Information provided>
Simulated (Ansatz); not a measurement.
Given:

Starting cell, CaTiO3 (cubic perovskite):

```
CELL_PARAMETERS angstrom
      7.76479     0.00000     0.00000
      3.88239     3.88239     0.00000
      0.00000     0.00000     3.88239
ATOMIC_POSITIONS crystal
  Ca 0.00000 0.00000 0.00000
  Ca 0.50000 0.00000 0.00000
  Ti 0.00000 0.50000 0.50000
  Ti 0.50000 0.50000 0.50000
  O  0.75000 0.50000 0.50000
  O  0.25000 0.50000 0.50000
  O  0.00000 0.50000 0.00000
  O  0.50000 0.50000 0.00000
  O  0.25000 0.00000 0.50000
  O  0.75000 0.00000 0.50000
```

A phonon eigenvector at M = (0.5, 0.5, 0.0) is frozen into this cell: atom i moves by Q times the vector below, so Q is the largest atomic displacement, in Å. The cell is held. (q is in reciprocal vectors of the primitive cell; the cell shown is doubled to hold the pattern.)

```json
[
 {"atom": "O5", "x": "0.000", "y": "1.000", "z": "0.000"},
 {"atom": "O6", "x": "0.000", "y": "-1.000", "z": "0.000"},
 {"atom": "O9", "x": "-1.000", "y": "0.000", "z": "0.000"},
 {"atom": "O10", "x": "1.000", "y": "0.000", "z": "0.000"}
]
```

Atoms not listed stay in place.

Work request> Give back the entire listing exactly as it was written.

Your solution>
Simulated (Ansatz); not a measurement.
Given:

Starting cell, CaTiO3 (cubic perovskite):

```
CELL_PARAMETERS angstrom
      7.76479     0.00000     0.00000
      3.88239     3.88239     0.00000
      0.00000     0.00000     3.88239
ATOMIC_POSITIONS crystal
  Ca 0.00000 0.00000 0.00000
  Ca 0.50000 0.00000 0.00000
  Ti 0.00000 0.50000 0.50000
  Ti 0.50000 0.50000 0.50000
  O  0.75000 0.50000 0.50000
  O  0.25000 0.50000 0.50000
  O  0.00000 0.50000 0.00000
  O  0.50000 0.50000 0.00000
  O  0.25000 0.00000 0.50000
  O  0.75000 0.00000 0.50000
```

A phonon eigenvector at M = (0.5, 0.5, 0.0) is frozen into this cell: atom i moves by Q times the vector below, so Q is the largest atomic displacement, in Å. The cell is held. (q is in reciprocal vectors of the primitive cell; the cell shown is doubled to hold the pattern.)

```json
[
 {"atom": "O5", "x": "0.000", "y": "1.000", "z": "0.000"},
 {"atom": "O6", "x": "0.000", "y": "-1.000", "z": "0.000"},
 {"atom": "O9", "x": "-1.000", "y": "0.000", "z": "0.000"},
 {"atom": "O10", "x": "1.000", "y": "0.000", "z": "0.000"}
]
```

Atoms not listed stay in place.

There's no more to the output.